┏━━
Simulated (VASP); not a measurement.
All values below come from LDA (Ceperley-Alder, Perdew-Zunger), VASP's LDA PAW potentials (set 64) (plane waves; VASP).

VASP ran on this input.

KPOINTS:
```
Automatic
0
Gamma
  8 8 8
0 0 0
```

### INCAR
┗━━

→ WORK TASK:
Restate every entry exactly. Leave nothing out.

→ TASK SOLUTION:
Simulated (VASP); not a measurement.
All values below come from LDA (Ceperley-Alder, Perdew-Zunger), VASP's LDA PAW potentials (set 64) (plane waves; VASP).

VASP ran on this input.

KPOINTS:
```
Automatic
0
Gamma
  8 8 8
0 0 0
```

### INCAR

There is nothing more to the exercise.